→ **Work item**
The answer should consist solely of the lines from the first one below through the line containing "# Er8As8Te8, r2SCAN: a", copied exactly.

━━━ Given information

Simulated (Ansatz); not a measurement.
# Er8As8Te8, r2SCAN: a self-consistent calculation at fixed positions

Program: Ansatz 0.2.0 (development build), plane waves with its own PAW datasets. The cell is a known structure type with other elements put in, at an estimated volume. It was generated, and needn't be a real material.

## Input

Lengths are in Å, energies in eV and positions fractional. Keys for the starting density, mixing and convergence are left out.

━━━━━━

→ **Exercise output**
Simulated (Ansatz); not a measurement.
# Er8As8Te8, r2SCAN: a self-consistent calculation at fixed positions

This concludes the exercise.